Action item: Could you print the full listing again, exactly as written?

Record set:
*****

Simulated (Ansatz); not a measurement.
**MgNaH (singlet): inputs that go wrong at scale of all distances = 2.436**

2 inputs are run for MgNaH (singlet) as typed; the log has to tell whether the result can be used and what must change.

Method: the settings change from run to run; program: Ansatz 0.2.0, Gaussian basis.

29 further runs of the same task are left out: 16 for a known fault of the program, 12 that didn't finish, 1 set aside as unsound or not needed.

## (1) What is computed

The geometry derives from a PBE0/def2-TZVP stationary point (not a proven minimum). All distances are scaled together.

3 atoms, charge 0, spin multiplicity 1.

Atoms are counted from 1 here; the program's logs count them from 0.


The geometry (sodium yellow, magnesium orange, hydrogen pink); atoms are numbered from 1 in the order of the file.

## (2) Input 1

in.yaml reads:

*****

Exercise result:
Simulated (Ansatz); not a measurement.
**MgNaH (singlet): inputs that go wrong at scale of all distances = 2.436**

2 inputs are run for MgNaH (singlet) as typed; the log has to tell whether the result can be used and what must change.

Method: the settings change from run to run; program: Ansatz 0.2.0, Gaussian basis.

29 further runs of the same task are left out: 16 for a known fault of the program, 12 that didn't finish, 1 set aside as unsound or not needed.

## (1) What is computed

The geometry derives from a PBE0/def2-TZVP stationary point (not a proven minimum). All distances are scaled together.

3 atoms, charge 0, spin multiplicity 1.

Atoms are counted from 1 here; the program's logs count them from 0.


The geometry (sodium yellow, magnesium orange, hydrogen pink); atoms are numbered from 1 in the order of the file.

## (2) Input 1

in.yaml reads:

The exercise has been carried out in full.